**Record set:**
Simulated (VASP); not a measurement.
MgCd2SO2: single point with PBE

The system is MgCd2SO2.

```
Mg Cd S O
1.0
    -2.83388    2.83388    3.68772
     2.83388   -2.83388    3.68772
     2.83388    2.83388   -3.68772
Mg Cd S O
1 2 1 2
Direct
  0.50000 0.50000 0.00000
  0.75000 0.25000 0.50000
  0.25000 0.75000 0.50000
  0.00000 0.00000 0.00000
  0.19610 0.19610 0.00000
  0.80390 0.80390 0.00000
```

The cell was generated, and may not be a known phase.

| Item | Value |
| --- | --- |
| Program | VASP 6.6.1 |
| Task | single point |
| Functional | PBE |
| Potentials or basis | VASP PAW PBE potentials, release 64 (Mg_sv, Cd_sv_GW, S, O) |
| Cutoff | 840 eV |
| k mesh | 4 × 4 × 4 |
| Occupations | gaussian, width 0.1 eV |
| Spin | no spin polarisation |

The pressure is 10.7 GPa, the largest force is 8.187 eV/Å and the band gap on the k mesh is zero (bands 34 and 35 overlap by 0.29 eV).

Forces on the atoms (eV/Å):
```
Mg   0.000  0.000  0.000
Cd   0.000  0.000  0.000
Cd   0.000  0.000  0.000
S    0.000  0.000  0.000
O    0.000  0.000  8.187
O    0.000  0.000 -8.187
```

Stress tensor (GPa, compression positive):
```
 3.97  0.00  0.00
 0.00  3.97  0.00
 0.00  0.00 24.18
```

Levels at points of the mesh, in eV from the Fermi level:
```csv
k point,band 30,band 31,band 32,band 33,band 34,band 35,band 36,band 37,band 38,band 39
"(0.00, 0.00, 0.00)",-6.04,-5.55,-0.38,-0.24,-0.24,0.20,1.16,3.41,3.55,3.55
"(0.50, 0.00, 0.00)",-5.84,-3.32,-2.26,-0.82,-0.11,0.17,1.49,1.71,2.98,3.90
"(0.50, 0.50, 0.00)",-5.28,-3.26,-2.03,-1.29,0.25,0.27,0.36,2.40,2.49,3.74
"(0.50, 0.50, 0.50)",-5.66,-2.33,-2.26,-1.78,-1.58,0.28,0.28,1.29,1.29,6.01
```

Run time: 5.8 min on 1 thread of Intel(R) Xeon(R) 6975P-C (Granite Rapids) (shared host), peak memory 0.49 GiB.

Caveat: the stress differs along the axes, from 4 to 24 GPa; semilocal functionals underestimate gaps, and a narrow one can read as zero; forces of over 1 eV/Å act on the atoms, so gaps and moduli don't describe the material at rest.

**Work order:**
Reproduce exactly, and with no other material, the lines between those holding "spin polarisation |" and "Run time: 5.8", inclusive.

**Answer box:**
| Spin | no spin polarisation |

The pressure is 10.7 GPa, the largest force is 8.187 eV/Å and the band gap on the k mesh is zero (bands 34 and 35 overlap by 0.29 eV).

Forces on the atoms (eV/Å):
```
Mg   0.000  0.000  0.000
Cd   0.000  0.000  0.000
Cd   0.000  0.000  0.000
S    0.000  0.000  0.000
O    0.000  0.000  8.187
O    0.000  0.000 -8.187
```

Stress tensor (GPa, compression positive):
```
 3.97  0.00  0.00
 0.00  3.97  0.00
 0.00  0.00 24.18
```

Levels at points of the mesh, in eV from the Fermi level:
```csv
k point,band 30,band 31,band 32,band 33,band 34,band 35,band 36,band 37,band 38,band 39
"(0.00, 0.00, 0.00)",-6.04,-5.55,-0.38,-0.24,-0.24,0.20,1.16,3.41,3.55,3.55
"(0.50, 0.00, 0.00)",-5.84,-3.32,-2.26,-0.82,-0.11,0.17,1.49,1.71,2.98,3.90
"(0.50, 0.50, 0.00)",-5.28,-3.26,-2.03,-1.29,0.25,0.27,0.36,2.40,2.49,3.74
"(0.50, 0.50, 0.50)",-5.66,-2.33,-2.26,-1.78,-1.58,0.28,0.28,1.29,1.29,6.01
```

Run time: 5.8 min on 1 thread of Intel(R) Xeon(R) 6975P-C (Granite Rapids) (shared host), peak memory 0.49 GiB.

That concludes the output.